* _Record excerpts_:
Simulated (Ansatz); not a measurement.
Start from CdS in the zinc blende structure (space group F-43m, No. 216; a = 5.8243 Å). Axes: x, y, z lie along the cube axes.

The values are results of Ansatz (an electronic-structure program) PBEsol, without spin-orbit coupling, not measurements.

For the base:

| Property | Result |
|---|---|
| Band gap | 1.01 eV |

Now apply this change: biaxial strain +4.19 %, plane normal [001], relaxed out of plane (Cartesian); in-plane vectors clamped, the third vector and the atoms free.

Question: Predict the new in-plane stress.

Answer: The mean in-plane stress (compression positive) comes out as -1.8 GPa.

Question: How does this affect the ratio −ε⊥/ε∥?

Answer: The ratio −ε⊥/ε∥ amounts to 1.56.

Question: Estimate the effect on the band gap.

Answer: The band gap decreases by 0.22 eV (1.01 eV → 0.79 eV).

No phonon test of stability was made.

* _Exercise_: Copy out the lines above word for word, stopping after the line containing "Answer: The mean".

* _Exercise response_:
Simulated (Ansatz); not a measurement.
Start from CdS in the zinc blende structure (space group F-43m, No. 216; a = 5.8243 Å). Axes: x, y, z lie along the cube axes.

The values are results of Ansatz (an electronic-structure program) PBEsol, without spin-orbit coupling, not measurements.

For the base:

| Property | Result |
|---|---|
| Band gap | 1.01 eV |

Now apply this change: biaxial strain +4.19 %, plane normal [001], relaxed out of plane (Cartesian); in-plane vectors clamped, the third vector and the atoms free.

Question: Predict the new in-plane stress.

Answer: The mean in-plane stress (compression positive) comes out as -1.8 GPa.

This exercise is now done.